Work instruction:
Print out the full listing exactly as it reads.

###

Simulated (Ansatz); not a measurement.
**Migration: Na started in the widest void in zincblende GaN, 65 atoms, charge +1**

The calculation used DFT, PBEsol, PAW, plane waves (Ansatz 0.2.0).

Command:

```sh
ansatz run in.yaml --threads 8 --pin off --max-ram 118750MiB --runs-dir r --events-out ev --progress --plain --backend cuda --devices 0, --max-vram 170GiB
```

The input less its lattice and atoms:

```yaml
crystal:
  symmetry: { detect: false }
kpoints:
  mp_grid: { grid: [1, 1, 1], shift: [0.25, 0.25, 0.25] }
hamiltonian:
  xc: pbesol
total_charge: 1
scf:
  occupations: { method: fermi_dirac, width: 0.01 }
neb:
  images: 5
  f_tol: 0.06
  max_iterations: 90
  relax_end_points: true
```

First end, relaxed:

###

Task result:
Simulated (Ansatz); not a measurement.
**Migration: Na started in the widest void in zincblende GaN, 65 atoms, charge +1**

The calculation used DFT, PBEsol, PAW, plane waves (Ansatz 0.2.0).

Command:

```sh
ansatz run in.yaml --threads 8 --pin off --max-ram 118750MiB --runs-dir r --events-out ev --progress --plain --backend cuda --devices 0, --max-vram 170GiB
```

The input less its lattice and atoms:

```yaml
crystal:
  symmetry: { detect: false }
kpoints:
  mp_grid: { grid: [1, 1, 1], shift: [0.25, 0.25, 0.25] }
hamiltonian:
  xc: pbesol
total_charge: 1
scf:
  occupations: { method: fermi_dirac, width: 0.01 }
neb:
  images: 5
  f_tol: 0.06
  max_iterations: 90
  relax_end_points: true
```

First end, relaxed:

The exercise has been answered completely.